Task item.
Print every line of the listing below, starting with the line that holds "Computed with RHF/def2-SVP in Ansatz 0.2.0." and going on through the line that holds "Which sites attract", both included, and print nothing else.

Dataset content.
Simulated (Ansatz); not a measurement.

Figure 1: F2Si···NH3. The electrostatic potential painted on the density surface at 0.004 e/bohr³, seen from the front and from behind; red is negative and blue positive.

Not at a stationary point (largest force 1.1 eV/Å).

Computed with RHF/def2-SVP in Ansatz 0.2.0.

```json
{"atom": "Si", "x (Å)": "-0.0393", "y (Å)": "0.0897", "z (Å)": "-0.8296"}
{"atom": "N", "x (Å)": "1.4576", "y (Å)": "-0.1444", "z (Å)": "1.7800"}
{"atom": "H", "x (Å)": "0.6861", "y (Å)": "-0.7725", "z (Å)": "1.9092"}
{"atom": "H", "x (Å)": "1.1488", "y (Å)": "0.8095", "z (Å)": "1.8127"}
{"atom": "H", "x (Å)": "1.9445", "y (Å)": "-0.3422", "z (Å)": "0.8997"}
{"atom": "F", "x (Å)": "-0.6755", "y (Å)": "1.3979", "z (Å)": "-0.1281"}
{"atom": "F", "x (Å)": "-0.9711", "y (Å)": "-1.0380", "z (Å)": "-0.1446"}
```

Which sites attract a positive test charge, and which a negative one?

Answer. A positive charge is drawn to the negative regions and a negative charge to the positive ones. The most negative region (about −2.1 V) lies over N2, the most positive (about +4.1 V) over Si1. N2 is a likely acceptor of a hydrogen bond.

Task output.
Computed with RHF/def2-SVP in Ansatz 0.2.0.

```json
{"atom": "Si", "x (Å)": "-0.0393", "y (Å)": "0.0897", "z (Å)": "-0.8296"}
{"atom": "N", "x (Å)": "1.4576", "y (Å)": "-0.1444", "z (Å)": "1.7800"}
{"atom": "H", "x (Å)": "0.6861", "y (Å)": "-0.7725", "z (Å)": "1.9092"}
{"atom": "H", "x (Å)": "1.1488", "y (Å)": "0.8095", "z (Å)": "1.8127"}
{"atom": "H", "x (Å)": "1.9445", "y (Å)": "-0.3422", "z (Å)": "0.8997"}
{"atom": "F", "x (Å)": "-0.6755", "y (Å)": "1.3979", "z (Å)": "-0.1281"}
{"atom": "F", "x (Å)": "-0.9711", "y (Å)": "-1.0380", "z (Å)": "-0.1446"}
```

Which sites attract a positive test charge, and which a negative one?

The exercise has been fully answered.